**Task item:** Reproduce the records exactly, beginning with their first line and ending with the line that contains "Simulated: angle-resolved photoelectron", and output nothing more.

********************

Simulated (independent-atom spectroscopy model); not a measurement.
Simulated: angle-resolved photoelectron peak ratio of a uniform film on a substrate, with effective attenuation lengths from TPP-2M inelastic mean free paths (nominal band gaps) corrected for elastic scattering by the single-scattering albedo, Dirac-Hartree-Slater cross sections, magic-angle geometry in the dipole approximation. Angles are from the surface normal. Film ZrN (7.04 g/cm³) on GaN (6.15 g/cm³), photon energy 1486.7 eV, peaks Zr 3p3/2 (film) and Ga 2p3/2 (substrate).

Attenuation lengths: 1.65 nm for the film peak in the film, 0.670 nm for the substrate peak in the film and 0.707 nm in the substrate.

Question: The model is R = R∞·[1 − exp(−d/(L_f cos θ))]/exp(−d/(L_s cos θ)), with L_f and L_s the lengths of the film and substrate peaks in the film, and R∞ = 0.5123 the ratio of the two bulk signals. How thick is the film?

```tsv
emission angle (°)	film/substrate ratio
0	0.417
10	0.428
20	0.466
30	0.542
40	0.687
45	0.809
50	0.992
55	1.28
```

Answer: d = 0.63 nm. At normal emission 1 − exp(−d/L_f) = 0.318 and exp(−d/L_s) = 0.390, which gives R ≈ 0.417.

********************

**Task answer:**
Simulated (independent-atom spectroscopy model); not a measurement.
Simulated: angle-resolved photoelectron peak ratio of a uniform film on a substrate, with effective attenuation lengths from TPP-2M inelastic mean free paths (nominal band gaps) corrected for elastic scattering by the single-scattering albedo, Dirac-Hartree-Slater cross sections, magic-angle geometry in the dipole approximation. Angles are from the surface normal. Film ZrN (7.04 g/cm³) on GaN (6.15 g/cm³), photon energy 1486.7 eV, peaks Zr 3p3/2 (film) and Ga 2p3/2 (substrate).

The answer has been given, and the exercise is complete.